=== Source data ===
::::

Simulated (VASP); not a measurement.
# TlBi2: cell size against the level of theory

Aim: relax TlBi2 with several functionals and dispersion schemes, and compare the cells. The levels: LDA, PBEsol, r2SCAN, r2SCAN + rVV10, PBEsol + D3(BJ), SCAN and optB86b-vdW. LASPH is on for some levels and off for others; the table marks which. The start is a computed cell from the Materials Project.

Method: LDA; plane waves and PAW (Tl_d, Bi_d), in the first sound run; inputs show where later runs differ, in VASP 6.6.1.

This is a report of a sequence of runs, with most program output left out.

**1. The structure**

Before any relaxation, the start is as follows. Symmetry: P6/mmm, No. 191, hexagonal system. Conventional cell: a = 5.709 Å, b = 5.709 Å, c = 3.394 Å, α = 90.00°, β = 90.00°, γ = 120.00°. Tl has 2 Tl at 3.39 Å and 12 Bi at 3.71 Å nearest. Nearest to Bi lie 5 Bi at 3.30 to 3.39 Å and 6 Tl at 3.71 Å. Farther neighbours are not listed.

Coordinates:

::::

=== Work request ===
What is needed is an exact transcription of every record above.

=== Answer area ===
Simulated (VASP); not a measurement.
# TlBi2: cell size against the level of theory

Aim: relax TlBi2 with several functionals and dispersion schemes, and compare the cells. The levels: LDA, PBEsol, r2SCAN, r2SCAN + rVV10, PBEsol + D3(BJ), SCAN and optB86b-vdW. LASPH is on for some levels and off for others; the table marks which. The start is a computed cell from the Materials Project.

Method: LDA; plane waves and PAW (Tl_d, Bi_d), in the first sound run; inputs show where later runs differ, in VASP 6.6.1.

This is a report of a sequence of runs, with most program output left out.

**1. The structure**

Before any relaxation, the start is as follows. Symmetry: P6/mmm, No. 191, hexagonal system. Conventional cell: a = 5.709 Å, b = 5.709 Å, c = 3.394 Å, α = 90.00°, β = 90.00°, γ = 120.00°. Tl has 2 Tl at 3.39 Å and 12 Bi at 3.71 Å nearest. Nearest to Bi lie 5 Bi at 3.30 to 3.39 Å and 6 Tl at 3.71 Å. Farther neighbours are not listed.

Coordinates:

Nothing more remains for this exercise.